**Task item**: The whole listing should be retyped exactly as it appears.

**Dataset entries**:
• • • • •

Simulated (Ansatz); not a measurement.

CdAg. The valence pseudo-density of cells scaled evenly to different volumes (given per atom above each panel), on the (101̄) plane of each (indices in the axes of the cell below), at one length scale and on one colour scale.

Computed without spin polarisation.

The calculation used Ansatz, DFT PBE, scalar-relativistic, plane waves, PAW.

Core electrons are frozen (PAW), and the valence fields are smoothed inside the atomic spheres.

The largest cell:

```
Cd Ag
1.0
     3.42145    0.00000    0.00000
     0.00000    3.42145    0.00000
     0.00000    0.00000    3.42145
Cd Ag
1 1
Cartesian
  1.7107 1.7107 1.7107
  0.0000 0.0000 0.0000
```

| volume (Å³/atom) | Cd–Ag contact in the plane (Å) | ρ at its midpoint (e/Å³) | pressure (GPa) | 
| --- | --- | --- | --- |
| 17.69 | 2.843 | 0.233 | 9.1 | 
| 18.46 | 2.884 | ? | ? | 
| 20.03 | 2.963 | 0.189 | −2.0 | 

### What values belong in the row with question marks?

• • • • •

**Response box**:
Simulated (Ansatz); not a measurement.

CdAg. The valence pseudo-density of cells scaled evenly to different volumes (given per atom above each panel), on the (101̄) plane of each (indices in the axes of the cell below), at one length scale and on one colour scale.

Computed without spin polarisation.

The calculation used Ansatz, DFT PBE, scalar-relativistic, plane waves, PAW.

Core electrons are frozen (PAW), and the valence fields are smoothed inside the atomic spheres.

The largest cell:

```
Cd Ag
1.0
     3.42145    0.00000    0.00000
     0.00000    3.42145    0.00000
     0.00000    0.00000    3.42145
Cd Ag
1 1
Cartesian
  1.7107 1.7107 1.7107
  0.0000 0.0000 0.0000
```

| volume (Å³/atom) | Cd–Ag contact in the plane (Å) | ρ at its midpoint (e/Å³) | pressure (GPa) | 
| --- | --- | --- | --- |
| 17.69 | 2.843 | 0.233 | 9.1 | 
| 18.46 | 2.884 | ? | ? | 
| 20.03 | 2.963 | 0.189 | −2.0 | 

### What values belong in the row with question marks?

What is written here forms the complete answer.